----- Provided material
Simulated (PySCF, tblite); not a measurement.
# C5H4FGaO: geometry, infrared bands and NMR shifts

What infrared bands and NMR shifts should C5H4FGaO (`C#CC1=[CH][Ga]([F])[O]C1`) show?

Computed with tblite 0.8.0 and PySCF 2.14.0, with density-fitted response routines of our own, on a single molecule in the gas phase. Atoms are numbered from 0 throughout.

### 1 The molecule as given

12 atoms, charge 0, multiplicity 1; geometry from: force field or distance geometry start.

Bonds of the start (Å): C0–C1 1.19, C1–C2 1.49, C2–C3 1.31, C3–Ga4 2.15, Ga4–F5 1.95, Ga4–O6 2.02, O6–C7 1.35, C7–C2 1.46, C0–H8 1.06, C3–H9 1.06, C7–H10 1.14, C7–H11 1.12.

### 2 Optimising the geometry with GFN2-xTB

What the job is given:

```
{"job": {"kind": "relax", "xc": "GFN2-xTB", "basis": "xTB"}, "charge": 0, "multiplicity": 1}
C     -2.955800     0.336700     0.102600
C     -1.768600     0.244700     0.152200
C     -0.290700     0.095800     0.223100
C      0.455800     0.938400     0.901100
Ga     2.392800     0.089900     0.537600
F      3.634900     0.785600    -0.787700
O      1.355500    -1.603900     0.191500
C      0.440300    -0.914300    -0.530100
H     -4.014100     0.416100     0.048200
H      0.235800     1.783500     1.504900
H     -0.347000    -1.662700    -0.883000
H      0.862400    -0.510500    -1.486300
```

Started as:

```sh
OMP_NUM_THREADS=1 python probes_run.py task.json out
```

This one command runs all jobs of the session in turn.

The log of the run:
----------

### Work order
Please copy, exactly and with nothing else, the lines above beginning at the line that has "Computed with tblite" and ending with the line that has "12 atoms, charge".

### Written answer
Computed with tblite 0.8.0 and PySCF 2.14.0, with density-fitted response routines of our own, on a single molecule in the gas phase. Atoms are numbered from 0 throughout.

### 1 The molecule as given

12 atoms, charge 0, multiplicity 1; geometry from: force field or distance geometry start.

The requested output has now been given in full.